*** EXERCISE DATA ***

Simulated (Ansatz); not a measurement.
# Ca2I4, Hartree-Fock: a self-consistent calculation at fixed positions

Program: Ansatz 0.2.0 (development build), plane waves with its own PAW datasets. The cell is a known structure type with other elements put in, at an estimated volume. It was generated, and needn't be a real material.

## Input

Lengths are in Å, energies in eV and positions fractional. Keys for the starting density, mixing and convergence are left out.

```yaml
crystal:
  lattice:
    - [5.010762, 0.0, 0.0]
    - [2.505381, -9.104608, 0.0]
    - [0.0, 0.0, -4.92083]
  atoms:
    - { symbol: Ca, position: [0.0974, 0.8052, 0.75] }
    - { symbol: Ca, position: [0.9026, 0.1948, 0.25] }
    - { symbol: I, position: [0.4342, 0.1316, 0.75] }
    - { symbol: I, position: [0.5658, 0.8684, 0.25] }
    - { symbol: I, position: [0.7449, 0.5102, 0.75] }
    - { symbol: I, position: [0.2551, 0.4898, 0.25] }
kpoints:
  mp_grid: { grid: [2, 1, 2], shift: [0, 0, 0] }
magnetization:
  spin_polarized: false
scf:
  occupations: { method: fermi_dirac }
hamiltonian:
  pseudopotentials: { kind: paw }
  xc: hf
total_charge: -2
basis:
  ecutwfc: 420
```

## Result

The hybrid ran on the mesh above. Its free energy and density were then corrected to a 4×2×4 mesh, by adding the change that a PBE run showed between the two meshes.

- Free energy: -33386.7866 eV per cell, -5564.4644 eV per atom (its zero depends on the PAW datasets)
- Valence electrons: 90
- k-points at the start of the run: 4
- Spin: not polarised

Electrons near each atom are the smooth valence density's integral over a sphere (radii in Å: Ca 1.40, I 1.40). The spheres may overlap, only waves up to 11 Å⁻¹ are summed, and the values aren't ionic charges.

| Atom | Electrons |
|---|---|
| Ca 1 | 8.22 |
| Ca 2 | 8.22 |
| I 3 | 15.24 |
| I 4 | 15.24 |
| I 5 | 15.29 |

*** End of EXERCISE DATA ***

■ WORK REQUEST: The stretch of entries above that starts with the line containing "The hybrid ran" and goes on through the line containing "- Spin: not polarised" is to be transcribed exactly, and no other line is to be transcribed.

■ RESULT:
The hybrid ran on the mesh above. Its free energy and density were then corrected to a 4×2×4 mesh, by adding the change that a PBE run showed between the two meshes.

- Free energy: -33386.7866 eV per cell, -5564.4644 eV per atom (its zero depends on the PAW datasets)
- Valence electrons: 90
- k-points at the start of the run: 4
- Spin: not polarised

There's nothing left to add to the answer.